REQUIRED ACTION:
An exact repetition of all the entries that follow is required.

### INFORMATION SHOWN
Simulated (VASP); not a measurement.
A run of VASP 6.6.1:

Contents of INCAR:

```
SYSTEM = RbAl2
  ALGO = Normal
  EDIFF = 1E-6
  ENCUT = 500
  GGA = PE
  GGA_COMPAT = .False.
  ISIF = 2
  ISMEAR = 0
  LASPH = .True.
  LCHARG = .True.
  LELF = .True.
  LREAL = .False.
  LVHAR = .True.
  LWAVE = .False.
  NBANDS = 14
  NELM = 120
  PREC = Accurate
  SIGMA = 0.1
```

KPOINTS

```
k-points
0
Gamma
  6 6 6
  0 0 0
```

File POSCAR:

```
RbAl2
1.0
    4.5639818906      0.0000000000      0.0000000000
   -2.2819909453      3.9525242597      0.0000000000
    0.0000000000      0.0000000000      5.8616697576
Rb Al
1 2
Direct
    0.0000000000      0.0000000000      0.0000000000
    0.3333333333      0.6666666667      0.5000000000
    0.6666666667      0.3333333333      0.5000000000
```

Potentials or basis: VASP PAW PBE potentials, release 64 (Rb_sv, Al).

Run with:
######

EXPECTED ANSWER:
Simulated (VASP); not a measurement.
A run of VASP 6.6.1:

Contents of INCAR:

```
SYSTEM = RbAl2
  ALGO = Normal
  EDIFF = 1E-6
  ENCUT = 500
  GGA = PE
  GGA_COMPAT = .False.
  ISIF = 2
  ISMEAR = 0
  LASPH = .True.
  LCHARG = .True.
  LELF = .True.
  LREAL = .False.
  LVHAR = .True.
  LWAVE = .False.
  NBANDS = 14
  NELM = 120
  PREC = Accurate
  SIGMA = 0.1
```

KPOINTS

```
k-points
0
Gamma
  6 6 6
  0 0 0
```

File POSCAR:

```
RbAl2
1.0
    4.5639818906      0.0000000000      0.0000000000
   -2.2819909453      3.9525242597      0.0000000000
    0.0000000000      0.0000000000      5.8616697576
Rb Al
1 2
Direct
    0.0000000000      0.0000000000      0.0000000000
    0.3333333333      0.6666666667      0.5000000000
    0.6666666667      0.3333333333      0.5000000000
```

Potentials or basis: VASP PAW PBE potentials, release 64 (Rb_sv, Al).

Run with:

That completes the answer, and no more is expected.